Data supplied:
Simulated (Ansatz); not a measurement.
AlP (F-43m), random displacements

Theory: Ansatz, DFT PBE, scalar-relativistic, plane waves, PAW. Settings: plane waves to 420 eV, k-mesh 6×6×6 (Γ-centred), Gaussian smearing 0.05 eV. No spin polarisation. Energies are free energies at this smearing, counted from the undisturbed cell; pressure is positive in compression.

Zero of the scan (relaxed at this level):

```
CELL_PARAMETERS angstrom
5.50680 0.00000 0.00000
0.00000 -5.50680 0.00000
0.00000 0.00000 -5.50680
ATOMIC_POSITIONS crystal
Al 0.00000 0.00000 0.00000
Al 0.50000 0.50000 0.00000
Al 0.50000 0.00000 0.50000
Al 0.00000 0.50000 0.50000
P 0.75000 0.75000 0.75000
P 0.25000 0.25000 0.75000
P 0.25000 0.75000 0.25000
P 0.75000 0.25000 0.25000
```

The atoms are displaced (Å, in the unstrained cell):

Action item: Would you retype all of the data exactly as shown?

Task result:
Simulated (Ansatz); not a measurement.
AlP (F-43m), random displacements

Theory: Ansatz, DFT PBE, scalar-relativistic, plane waves, PAW. Settings: plane waves to 420 eV, k-mesh 6×6×6 (Γ-centred), Gaussian smearing 0.05 eV. No spin polarisation. Energies are free energies at this smearing, counted from the undisturbed cell; pressure is positive in compression.

Zero of the scan (relaxed at this level):

```
CELL_PARAMETERS angstrom
5.50680 0.00000 0.00000
0.00000 -5.50680 0.00000
0.00000 0.00000 -5.50680
ATOMIC_POSITIONS crystal
Al 0.00000 0.00000 0.00000
Al 0.50000 0.50000 0.00000
Al 0.50000 0.00000 0.50000
Al 0.00000 0.50000 0.50000
P 0.75000 0.75000 0.75000
P 0.25000 0.25000 0.75000
P 0.25000 0.75000 0.25000
P 0.75000 0.25000 0.25000
```

The atoms are displaced (Å, in the unstrained cell):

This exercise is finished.